§ **WORK INSTRUCTION**
Copy out, word for word, the lines from the start of the data below through the line containing "- Spin: collinear", and no others.

§ **DATA FOR ANALYSIS**
________________________

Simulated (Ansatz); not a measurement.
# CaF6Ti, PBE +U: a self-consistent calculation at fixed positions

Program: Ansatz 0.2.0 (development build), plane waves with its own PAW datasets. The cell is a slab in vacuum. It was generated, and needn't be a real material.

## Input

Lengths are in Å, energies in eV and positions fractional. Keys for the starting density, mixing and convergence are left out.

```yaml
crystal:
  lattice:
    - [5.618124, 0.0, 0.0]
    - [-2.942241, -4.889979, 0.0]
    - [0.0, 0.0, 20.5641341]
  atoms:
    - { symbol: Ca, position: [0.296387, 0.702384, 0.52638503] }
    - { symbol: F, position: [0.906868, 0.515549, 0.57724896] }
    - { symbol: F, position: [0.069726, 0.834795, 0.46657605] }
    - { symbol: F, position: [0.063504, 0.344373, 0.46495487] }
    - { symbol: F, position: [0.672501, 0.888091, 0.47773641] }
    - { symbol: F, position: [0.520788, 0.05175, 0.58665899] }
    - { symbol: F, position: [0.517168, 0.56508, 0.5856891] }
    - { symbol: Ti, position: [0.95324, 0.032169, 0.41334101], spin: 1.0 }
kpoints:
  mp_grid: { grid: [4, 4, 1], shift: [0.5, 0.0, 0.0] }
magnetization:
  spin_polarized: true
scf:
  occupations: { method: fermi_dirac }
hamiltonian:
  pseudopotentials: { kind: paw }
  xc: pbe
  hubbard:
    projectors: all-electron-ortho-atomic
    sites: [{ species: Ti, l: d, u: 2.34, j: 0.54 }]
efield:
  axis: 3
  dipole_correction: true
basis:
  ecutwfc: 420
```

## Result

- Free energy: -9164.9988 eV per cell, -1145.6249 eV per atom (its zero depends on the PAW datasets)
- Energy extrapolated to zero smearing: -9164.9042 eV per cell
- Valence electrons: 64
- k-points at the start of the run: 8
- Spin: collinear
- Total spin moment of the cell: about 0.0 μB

________________________

§ **EXPECTED ANSWER**
Simulated (Ansatz); not a measurement.
# CaF6Ti, PBE +U: a self-consistent calculation at fixed positions

Program: Ansatz 0.2.0 (development build), plane waves with its own PAW datasets. The cell is a slab in vacuum. It was generated, and needn't be a real material.

## Input

Lengths are in Å, energies in eV and positions fractional. Keys for the starting density, mixing and convergence are left out.

```yaml
crystal:
  lattice:
    - [5.618124, 0.0, 0.0]
    - [-2.942241, -4.889979, 0.0]
    - [0.0, 0.0, 20.5641341]
  atoms:
    - { symbol: Ca, position: [0.296387, 0.702384, 0.52638503] }
    - { symbol: F, position: [0.906868, 0.515549, 0.57724896] }
    - { symbol: F, position: [0.069726, 0.834795, 0.46657605] }
    - { symbol: F, position: [0.063504, 0.344373, 0.46495487] }
    - { symbol: F, position: [0.672501, 0.888091, 0.47773641] }
    - { symbol: F, position: [0.520788, 0.05175, 0.58665899] }
    - { symbol: F, position: [0.517168, 0.56508, 0.5856891] }
    - { symbol: Ti, position: [0.95324, 0.032169, 0.41334101], spin: 1.0 }
kpoints:
  mp_grid: { grid: [4, 4, 1], shift: [0.5, 0.0, 0.0] }
magnetization:
  spin_polarized: true
scf:
  occupations: { method: fermi_dirac }
hamiltonian:
  pseudopotentials: { kind: paw }
  xc: pbe
  hubbard:
    projectors: all-electron-ortho-atomic
    sites: [{ species: Ti, l: d, u: 2.34, j: 0.54 }]
efield:
  axis: 3
  dipole_correction: true
basis:
  ecutwfc: 420
```

## Result

- Free energy: -9164.9988 eV per cell, -1145.6249 eV per atom (its zero depends on the PAW datasets)
- Energy extrapolated to zero smearing: -9164.9042 eV per cell
- Valence electrons: 64
- k-points at the start of the run: 8
- Spin: collinear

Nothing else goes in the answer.